BRIEF
Each line below is to be written out once more, precisely as given.

[[ DATA LISTING open ]]
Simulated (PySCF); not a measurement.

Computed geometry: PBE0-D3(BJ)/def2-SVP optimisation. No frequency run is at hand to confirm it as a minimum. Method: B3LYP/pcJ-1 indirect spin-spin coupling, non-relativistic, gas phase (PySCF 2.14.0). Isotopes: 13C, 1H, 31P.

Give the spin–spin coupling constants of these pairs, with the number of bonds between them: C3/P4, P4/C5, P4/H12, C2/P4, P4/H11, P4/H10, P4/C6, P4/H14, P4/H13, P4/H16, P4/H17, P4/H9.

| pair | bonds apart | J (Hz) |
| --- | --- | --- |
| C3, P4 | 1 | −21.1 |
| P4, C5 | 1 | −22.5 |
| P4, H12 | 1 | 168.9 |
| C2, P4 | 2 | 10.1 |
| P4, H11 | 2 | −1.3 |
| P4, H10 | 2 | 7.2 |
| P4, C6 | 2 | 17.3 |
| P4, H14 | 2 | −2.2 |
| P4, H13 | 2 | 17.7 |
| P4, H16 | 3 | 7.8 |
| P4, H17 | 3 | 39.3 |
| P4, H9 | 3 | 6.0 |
[[ DATA LISTING closed ]]

TASK ANSWER
Simulated (PySCF); not a measurement.

Computed geometry: PBE0-D3(BJ)/def2-SVP optimisation. No frequency run is at hand to confirm it as a minimum. Method: B3LYP/pcJ-1 indirect spin-spin coupling, non-relativistic, gas phase (PySCF 2.14.0). Isotopes: 13C, 1H, 31P.

Give the spin–spin coupling constants of these pairs, with the number of bonds between them: C3/P4, P4/C5, P4/H12, C2/P4, P4/H11, P4/H10, P4/C6, P4/H14, P4/H13, P4/H16, P4/H17, P4/H9.

| pair | bonds apart | J (Hz) |
| --- | --- | --- |
| C3, P4 | 1 | −21.1 |
| P4, C5 | 1 | −22.5 |
| P4, H12 | 1 | 168.9 |
| C2, P4 | 2 | 10.1 |
| P4, H11 | 2 | −1.3 |
| P4, H10 | 2 | 7.2 |
| P4, C6 | 2 | 17.3 |
| P4, H14 | 2 | −2.2 |
| P4, H13 | 2 | 17.7 |
| P4, H16 | 3 | 7.8 |
| P4, H17 | 3 | 39.3 |
| P4, H9 | 3 | 6.0 |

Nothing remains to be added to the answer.